————
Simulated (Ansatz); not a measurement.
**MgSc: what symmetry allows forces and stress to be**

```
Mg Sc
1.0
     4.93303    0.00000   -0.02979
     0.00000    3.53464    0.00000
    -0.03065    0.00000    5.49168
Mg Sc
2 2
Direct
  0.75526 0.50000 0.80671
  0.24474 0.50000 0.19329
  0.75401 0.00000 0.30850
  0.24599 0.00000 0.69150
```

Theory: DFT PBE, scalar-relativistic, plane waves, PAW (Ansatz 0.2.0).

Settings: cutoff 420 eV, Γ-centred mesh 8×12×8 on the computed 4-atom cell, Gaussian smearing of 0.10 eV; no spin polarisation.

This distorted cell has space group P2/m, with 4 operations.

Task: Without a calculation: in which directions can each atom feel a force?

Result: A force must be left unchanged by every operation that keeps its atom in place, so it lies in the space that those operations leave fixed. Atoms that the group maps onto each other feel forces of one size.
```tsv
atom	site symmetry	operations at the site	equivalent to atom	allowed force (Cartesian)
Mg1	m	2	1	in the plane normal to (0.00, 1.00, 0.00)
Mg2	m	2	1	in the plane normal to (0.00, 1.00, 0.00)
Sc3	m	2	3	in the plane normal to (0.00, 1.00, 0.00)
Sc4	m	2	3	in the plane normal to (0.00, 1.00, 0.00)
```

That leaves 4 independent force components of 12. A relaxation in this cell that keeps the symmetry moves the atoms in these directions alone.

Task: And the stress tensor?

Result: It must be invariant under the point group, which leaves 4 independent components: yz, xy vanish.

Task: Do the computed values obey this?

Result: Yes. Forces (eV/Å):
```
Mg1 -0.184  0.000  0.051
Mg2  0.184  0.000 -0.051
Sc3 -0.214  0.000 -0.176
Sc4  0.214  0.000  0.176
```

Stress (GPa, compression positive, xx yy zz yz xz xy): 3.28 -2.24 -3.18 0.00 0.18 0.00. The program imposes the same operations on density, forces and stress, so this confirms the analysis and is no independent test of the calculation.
————

### Action item
In the data above, repeat exactly each line from the first through the line that contains "Theory: DFT PBE, scalar-relativistic, plane", and give nothing else.

### Written solution
Simulated (Ansatz); not a measurement.
**MgSc: what symmetry allows forces and stress to be**

```
Mg Sc
1.0
     4.93303    0.00000   -0.02979
     0.00000    3.53464    0.00000
    -0.03065    0.00000    5.49168
Mg Sc
2 2
Direct
  0.75526 0.50000 0.80671
  0.24474 0.50000 0.19329
  0.75401 0.00000 0.30850
  0.24599 0.00000 0.69150
```

Theory: DFT PBE, scalar-relativistic, plane waves, PAW (Ansatz 0.2.0).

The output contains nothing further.